*Assigned task*
Please retype the data below in full.

[Opening Given entries section]

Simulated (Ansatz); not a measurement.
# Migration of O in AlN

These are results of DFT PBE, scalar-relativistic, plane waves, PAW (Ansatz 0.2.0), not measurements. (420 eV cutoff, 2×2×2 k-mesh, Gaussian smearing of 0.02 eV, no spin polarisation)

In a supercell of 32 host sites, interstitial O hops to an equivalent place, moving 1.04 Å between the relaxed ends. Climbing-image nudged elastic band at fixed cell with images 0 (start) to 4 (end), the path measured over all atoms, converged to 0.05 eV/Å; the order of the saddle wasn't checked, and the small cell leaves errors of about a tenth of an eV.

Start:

[Closing Given entries section]

*Task response*
Simulated (Ansatz); not a measurement.
# Migration of O in AlN

These are results of DFT PBE, scalar-relativistic, plane waves, PAW (Ansatz 0.2.0), not measurements. (420 eV cutoff, 2×2×2 k-mesh, Gaussian smearing of 0.02 eV, no spin polarisation)

In a supercell of 32 host sites, interstitial O hops to an equivalent place, moving 1.04 Å between the relaxed ends. Climbing-image nudged elastic band at fixed cell with images 0 (start) to 4 (end), the path measured over all atoms, converged to 0.05 eV/Å; the order of the saddle wasn't checked, and the small cell leaves errors of about a tenth of an eV.

Start:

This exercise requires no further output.